*** ENTRIES SHOWN Section Begins ***
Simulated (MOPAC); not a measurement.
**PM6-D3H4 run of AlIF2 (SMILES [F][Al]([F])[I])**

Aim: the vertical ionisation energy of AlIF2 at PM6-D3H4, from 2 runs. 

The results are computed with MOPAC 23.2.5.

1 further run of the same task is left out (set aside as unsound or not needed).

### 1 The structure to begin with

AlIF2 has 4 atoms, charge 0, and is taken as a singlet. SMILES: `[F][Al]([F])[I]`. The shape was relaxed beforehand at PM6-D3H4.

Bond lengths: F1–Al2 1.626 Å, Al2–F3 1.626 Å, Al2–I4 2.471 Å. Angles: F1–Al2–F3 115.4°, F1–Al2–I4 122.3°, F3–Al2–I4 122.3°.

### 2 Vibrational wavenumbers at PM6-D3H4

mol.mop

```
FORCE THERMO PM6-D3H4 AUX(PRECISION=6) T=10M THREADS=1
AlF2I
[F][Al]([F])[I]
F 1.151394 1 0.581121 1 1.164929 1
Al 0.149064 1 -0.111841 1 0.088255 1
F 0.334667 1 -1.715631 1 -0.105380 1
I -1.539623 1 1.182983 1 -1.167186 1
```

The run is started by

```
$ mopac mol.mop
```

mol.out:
*** ENTRIES SHOWN Section Ends ***

- [WORK INSTRUCTION] Find the line with "### 1 The structure to begin with" in the entries above. Retype it and each line after it, exactly, through the line with "AlIF2 has 4", and stop there.

- [PROBLEM SOLUTION]
### 1 The structure to begin with

AlIF2 has 4 atoms, charge 0, and is taken as a singlet. SMILES: `[F][Al]([F])[I]`. The shape was relaxed beforehand at PM6-D3H4.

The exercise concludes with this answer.